DATA EXTRACT:
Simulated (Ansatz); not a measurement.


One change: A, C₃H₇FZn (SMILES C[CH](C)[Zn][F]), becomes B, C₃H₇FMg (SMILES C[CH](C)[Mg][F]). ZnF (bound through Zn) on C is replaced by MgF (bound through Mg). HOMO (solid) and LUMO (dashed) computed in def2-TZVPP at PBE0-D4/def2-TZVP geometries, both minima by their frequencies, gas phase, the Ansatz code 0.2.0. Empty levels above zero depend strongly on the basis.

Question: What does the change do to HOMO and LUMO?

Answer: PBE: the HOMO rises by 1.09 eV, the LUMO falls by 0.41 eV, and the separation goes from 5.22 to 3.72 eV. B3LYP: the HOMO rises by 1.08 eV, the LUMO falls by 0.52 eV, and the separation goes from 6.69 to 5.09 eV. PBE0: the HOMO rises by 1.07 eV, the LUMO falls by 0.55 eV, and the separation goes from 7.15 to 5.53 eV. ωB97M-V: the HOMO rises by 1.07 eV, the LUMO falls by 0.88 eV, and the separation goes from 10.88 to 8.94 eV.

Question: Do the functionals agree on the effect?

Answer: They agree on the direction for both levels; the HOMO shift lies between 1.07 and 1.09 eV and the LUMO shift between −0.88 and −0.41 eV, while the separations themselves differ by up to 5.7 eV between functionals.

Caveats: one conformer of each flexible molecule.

ASSIGNED TASK:
The first line of the entries, the line with "Question: What does", and every line between them should be retyped exactly, and nothing else.

TASK OUTPUT:
Simulated (Ansatz); not a measurement.


One change: A, C₃H₇FZn (SMILES C[CH](C)[Zn][F]), becomes B, C₃H₇FMg (SMILES C[CH](C)[Mg][F]). ZnF (bound through Zn) on C is replaced by MgF (bound through Mg). HOMO (solid) and LUMO (dashed) computed in def2-TZVPP at PBE0-D4/def2-TZVP geometries, both minima by their frequencies, gas phase, the Ansatz code 0.2.0. Empty levels above zero depend strongly on the basis.

Question: What does the change do to HOMO and LUMO?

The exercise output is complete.